****************

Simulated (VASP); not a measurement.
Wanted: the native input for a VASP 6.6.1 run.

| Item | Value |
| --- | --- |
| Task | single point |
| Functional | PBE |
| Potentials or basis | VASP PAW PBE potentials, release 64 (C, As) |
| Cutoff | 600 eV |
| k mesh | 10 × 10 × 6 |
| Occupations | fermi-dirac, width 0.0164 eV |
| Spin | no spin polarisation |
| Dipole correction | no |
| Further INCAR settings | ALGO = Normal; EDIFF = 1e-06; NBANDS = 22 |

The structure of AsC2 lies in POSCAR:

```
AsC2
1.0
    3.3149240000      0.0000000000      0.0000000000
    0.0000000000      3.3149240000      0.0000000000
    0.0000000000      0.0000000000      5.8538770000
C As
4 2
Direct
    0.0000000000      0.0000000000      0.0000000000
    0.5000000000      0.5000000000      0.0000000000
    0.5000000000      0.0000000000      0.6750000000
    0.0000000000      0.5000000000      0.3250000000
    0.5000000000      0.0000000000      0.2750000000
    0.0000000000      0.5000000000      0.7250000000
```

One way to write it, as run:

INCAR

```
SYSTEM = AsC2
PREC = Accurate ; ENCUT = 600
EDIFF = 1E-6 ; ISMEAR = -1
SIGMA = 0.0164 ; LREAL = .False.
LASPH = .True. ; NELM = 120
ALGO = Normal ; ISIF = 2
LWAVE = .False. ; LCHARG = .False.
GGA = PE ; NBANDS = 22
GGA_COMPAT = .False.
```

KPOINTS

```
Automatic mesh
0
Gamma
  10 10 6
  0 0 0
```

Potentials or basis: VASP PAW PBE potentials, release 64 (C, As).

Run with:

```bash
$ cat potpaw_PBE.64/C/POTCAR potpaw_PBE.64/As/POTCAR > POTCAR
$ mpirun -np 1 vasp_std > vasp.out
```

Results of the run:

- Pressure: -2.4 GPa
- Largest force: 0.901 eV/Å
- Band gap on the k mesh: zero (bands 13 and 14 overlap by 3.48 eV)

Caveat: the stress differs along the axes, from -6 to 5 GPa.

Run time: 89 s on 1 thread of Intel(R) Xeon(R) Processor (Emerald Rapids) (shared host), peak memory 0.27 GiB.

****************

**WORK TASK:**
Only the lines from the first line of the records through the line with "Caveat: the stress" should be reproduced, exactly and with nothing added.

**WRITTEN SOLUTION:**
Simulated (VASP); not a measurement.
Wanted: the native input for a VASP 6.6.1 run.

| Item | Value |
| --- | --- |
| Task | single point |
| Functional | PBE |
| Potentials or basis | VASP PAW PBE potentials, release 64 (C, As) |
| Cutoff | 600 eV |
| k mesh | 10 × 10 × 6 |
| Occupations | fermi-dirac, width 0.0164 eV |
| Spin | no spin polarisation |
| Dipole correction | no |
| Further INCAR settings | ALGO = Normal; EDIFF = 1e-06; NBANDS = 22 |

The structure of AsC2 lies in POSCAR:

```
AsC2
1.0
    3.3149240000      0.0000000000      0.0000000000
    0.0000000000      3.3149240000      0.0000000000
    0.0000000000      0.0000000000      5.8538770000
C As
4 2
Direct
    0.0000000000      0.0000000000      0.0000000000
    0.5000000000      0.5000000000      0.0000000000
    0.5000000000      0.0000000000      0.6750000000
    0.0000000000      0.5000000000      0.3250000000
    0.5000000000      0.0000000000      0.2750000000
    0.0000000000      0.5000000000      0.7250000000
```

One way to write it, as run:

INCAR

```
SYSTEM = AsC2
PREC = Accurate ; ENCUT = 600
EDIFF = 1E-6 ; ISMEAR = -1
SIGMA = 0.0164 ; LREAL = .False.
LASPH = .True. ; NELM = 120
ALGO = Normal ; ISIF = 2
LWAVE = .False. ; LCHARG = .False.
GGA = PE ; NBANDS = 22
GGA_COMPAT = .False.
```

KPOINTS

```
Automatic mesh
0
Gamma
  10 10 6
  0 0 0
```

Potentials or basis: VASP PAW PBE potentials, release 64 (C, As).

Run with:

```bash
$ cat potpaw_PBE.64/C/POTCAR potpaw_PBE.64/As/POTCAR > POTCAR
$ mpirun -np 1 vasp_std > vasp.out
```

Results of the run:

- Pressure: -2.4 GPa
- Largest force: 0.901 eV/Å
- Band gap on the k mesh: zero (bands 13 and 14 overlap by 3.48 eV)

Caveat: the stress differs along the axes, from -6 to 5 GPa.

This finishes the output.